Could you write out each of the records below exactly?

┌────────
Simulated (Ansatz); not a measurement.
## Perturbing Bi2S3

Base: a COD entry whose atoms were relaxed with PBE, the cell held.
└────────

» Written reply
Simulated (Ansatz); not a measurement.
## Perturbing Bi2S3

Base: a COD entry whose atoms were relaxed with PBE, the cell held.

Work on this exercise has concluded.